- _ACTION ITEM_
Please return the entries, omitting and altering nothing.

START DATA EXTRACT

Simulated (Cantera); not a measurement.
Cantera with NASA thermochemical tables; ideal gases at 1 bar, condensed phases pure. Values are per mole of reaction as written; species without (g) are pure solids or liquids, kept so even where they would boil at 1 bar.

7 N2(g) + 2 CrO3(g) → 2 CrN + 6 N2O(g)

END DATA EXTRACT

- _EXERCISE RESULT_
Simulated (Cantera); not a measurement.
Cantera with NASA thermochemical tables; ideal gases at 1 bar, condensed phases pure. Values are per mole of reaction as written; species without (g) are pure solids or liquids, kept so even where they would boil at 1 bar.

7 N2(g) + 2 CrO3(g) → 2 CrN + 6 N2O(g)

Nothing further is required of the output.